(PROVIDED MATERIAL Opens)

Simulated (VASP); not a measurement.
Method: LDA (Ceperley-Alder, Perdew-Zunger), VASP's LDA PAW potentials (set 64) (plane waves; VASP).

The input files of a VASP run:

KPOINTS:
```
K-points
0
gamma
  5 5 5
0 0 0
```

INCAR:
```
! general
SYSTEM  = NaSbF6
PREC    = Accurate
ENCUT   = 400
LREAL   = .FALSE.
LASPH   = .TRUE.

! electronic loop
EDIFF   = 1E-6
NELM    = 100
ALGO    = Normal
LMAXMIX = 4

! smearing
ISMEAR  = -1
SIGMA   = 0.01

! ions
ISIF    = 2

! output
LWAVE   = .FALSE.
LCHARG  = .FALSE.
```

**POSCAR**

(PROVIDED MATERIAL Closes)

What you should produce is an exact restatement of all the material.

Simulated (VASP); not a measurement.
Method: LDA (Ceperley-Alder, Perdew-Zunger), VASP's LDA PAW potentials (set 64) (plane waves; VASP).

The input files of a VASP run:

KPOINTS:
```
K-points
0
gamma
  5 5 5
0 0 0
```

INCAR:
```
! general
SYSTEM  = NaSbF6
PREC    = Accurate
ENCUT   = 400
LREAL   = .FALSE.
LASPH   = .TRUE.

! electronic loop
EDIFF   = 1E-6
NELM    = 100
ALGO    = Normal
LMAXMIX = 4

! smearing
ISMEAR  = -1
SIGMA   = 0.01

! ions
ISIF    = 2

! output
LWAVE   = .FALSE.
LCHARG  = .FALSE.
```

**POSCAR**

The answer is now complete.